Nothing but the lines from the top of the following entries through the line with "# NdB₂HF₁₀: electron-excited X-ray lines" should be printed, exactly as they are.

━━━━━━━━━━━━━━━━━━━━━━━━━━━━━━
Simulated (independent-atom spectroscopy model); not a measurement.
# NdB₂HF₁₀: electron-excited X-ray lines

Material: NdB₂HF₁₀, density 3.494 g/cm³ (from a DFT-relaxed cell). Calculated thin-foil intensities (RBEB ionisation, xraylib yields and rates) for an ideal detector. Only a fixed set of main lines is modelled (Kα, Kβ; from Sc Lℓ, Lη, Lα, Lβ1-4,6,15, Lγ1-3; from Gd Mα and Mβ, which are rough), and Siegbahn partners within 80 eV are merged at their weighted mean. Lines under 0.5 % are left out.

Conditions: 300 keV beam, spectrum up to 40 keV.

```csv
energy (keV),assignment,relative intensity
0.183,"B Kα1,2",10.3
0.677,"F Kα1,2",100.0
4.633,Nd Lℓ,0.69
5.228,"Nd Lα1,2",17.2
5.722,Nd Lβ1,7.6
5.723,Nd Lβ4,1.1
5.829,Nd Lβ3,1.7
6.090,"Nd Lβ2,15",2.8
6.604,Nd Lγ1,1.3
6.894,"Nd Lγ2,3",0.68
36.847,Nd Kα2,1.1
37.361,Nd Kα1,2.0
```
━━━━━━━━━━━━━━━━━━━━━━━━━━━━━━

— EXERCISE ANSWER —
Simulated (independent-atom spectroscopy model); not a measurement.
# NdB₂HF₁₀: electron-excited X-ray lines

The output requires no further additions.